• _EXTRACTED DATA_

┌──

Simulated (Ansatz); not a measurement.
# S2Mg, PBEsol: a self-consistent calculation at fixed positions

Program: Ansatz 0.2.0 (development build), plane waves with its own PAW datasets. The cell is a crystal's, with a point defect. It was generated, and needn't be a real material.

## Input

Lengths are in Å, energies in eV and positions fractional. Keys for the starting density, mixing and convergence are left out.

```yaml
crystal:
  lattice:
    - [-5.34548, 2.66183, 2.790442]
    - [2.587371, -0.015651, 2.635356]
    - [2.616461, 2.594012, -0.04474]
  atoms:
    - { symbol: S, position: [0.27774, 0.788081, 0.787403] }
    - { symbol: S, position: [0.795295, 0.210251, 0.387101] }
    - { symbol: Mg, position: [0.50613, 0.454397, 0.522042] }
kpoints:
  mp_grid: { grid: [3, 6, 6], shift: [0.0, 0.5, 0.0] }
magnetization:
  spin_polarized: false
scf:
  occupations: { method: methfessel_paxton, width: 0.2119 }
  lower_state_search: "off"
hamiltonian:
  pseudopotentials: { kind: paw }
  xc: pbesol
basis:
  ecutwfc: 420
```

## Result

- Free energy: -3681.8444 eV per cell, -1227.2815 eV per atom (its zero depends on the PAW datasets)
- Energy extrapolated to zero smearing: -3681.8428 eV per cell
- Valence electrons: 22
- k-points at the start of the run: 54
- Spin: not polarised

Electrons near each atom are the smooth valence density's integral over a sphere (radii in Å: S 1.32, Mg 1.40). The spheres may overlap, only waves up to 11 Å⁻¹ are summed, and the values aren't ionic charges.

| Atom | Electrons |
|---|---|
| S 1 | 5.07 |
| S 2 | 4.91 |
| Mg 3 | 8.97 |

└──

• _TASK ITEM_
Once the line containing "S 2 | 4.91 |" has been written out, please stop; every line before it, back to the first line of the records above, should be given exactly.

• _ANSWER AREA_
Simulated (Ansatz); not a measurement.
# S2Mg, PBEsol: a self-consistent calculation at fixed positions

Program: Ansatz 0.2.0 (development build), plane waves with its own PAW datasets. The cell is a crystal's, with a point defect. It was generated, and needn't be a real material.

## Input

Lengths are in Å, energies in eV and positions fractional. Keys for the starting density, mixing and convergence are left out.

```yaml
crystal:
  lattice:
    - [-5.34548, 2.66183, 2.790442]
    - [2.587371, -0.015651, 2.635356]
    - [2.616461, 2.594012, -0.04474]
  atoms:
    - { symbol: S, position: [0.27774, 0.788081, 0.787403] }
    - { symbol: S, position: [0.795295, 0.210251, 0.387101] }
    - { symbol: Mg, position: [0.50613, 0.454397, 0.522042] }
kpoints:
  mp_grid: { grid: [3, 6, 6], shift: [0.0, 0.5, 0.0] }
magnetization:
  spin_polarized: false
scf:
  occupations: { method: methfessel_paxton, width: 0.2119 }
  lower_state_search: "off"
hamiltonian:
  pseudopotentials: { kind: paw }
  xc: pbesol
basis:
  ecutwfc: 420
```

## Result

- Free energy: -3681.8444 eV per cell, -1227.2815 eV per atom (its zero depends on the PAW datasets)
- Energy extrapolated to zero smearing: -3681.8428 eV per cell
- Valence electrons: 22
- k-points at the start of the run: 54
- Spin: not polarised

Electrons near each atom are the smooth valence density's integral over a sphere (radii in Å: S 1.32, Mg 1.40). The spheres may overlap, only waves up to 11 Å⁻¹ are summed, and the values aren't ionic charges.

| Atom | Electrons |
|---|---|
| S 1 | 5.07 |
| S 2 | 4.91 |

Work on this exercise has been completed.